Work task:
To complete the exercise, write out all the data exactly.

Data extract:

┄┄┄┄┄┄┄┄┄┄

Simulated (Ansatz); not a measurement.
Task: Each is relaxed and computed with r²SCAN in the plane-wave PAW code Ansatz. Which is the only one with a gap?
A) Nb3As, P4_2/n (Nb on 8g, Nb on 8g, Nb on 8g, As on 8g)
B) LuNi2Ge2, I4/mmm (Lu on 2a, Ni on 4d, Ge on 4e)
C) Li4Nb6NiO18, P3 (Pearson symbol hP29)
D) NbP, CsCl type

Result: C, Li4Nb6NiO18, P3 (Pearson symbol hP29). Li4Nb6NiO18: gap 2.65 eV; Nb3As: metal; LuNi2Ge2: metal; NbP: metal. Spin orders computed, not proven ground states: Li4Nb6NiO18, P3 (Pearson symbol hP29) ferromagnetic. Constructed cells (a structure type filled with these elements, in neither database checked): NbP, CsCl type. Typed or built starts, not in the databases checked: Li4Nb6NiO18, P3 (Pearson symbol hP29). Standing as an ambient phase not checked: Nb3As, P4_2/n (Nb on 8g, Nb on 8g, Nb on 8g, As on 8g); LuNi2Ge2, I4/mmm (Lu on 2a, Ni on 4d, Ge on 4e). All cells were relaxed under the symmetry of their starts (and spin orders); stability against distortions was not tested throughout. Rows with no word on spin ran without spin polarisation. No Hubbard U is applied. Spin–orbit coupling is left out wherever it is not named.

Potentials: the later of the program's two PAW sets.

┄┄┄┄┄┄┄┄┄┄

Response box:
Simulated (Ansatz); not a measurement.
Task: Each is relaxed and computed with r²SCAN in the plane-wave PAW code Ansatz. Which is the only one with a gap?
A) Nb3As, P4_2/n (Nb on 8g, Nb on 8g, Nb on 8g, As on 8g)
B) LuNi2Ge2, I4/mmm (Lu on 2a, Ni on 4d, Ge on 4e)
C) Li4Nb6NiO18, P3 (Pearson symbol hP29)
D) NbP, CsCl type

Result: C, Li4Nb6NiO18, P3 (Pearson symbol hP29). Li4Nb6NiO18: gap 2.65 eV; Nb3As: metal; LuNi2Ge2: metal; NbP: metal. Spin orders computed, not proven ground states: Li4Nb6NiO18, P3 (Pearson symbol hP29) ferromagnetic. Constructed cells (a structure type filled with these elements, in neither database checked): NbP, CsCl type. Typed or built starts, not in the databases checked: Li4Nb6NiO18, P3 (Pearson symbol hP29). Standing as an ambient phase not checked: Nb3As, P4_2/n (Nb on 8g, Nb on 8g, Nb on 8g, As on 8g); LuNi2Ge2, I4/mmm (Lu on 2a, Ni on 4d, Ge on 4e). All cells were relaxed under the symmetry of their starts (and spin orders); stability against distortions was not tested throughout. Rows with no word on spin ran without spin polarisation. No Hubbard U is applied. Spin–orbit coupling is left out wherever it is not named.

Potentials: the later of the program's two PAW sets.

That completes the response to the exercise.